▶ Task item: Lines from the beginning of the data through the line containing "Ansatz (a quantum-chemistry" are to be copied exactly, with no other line included.

======

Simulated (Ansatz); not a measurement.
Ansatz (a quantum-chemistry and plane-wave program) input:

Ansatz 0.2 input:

======

▶ Reply:
Simulated (Ansatz); not a measurement.
Ansatz (a quantum-chemistry and plane-wave program) input:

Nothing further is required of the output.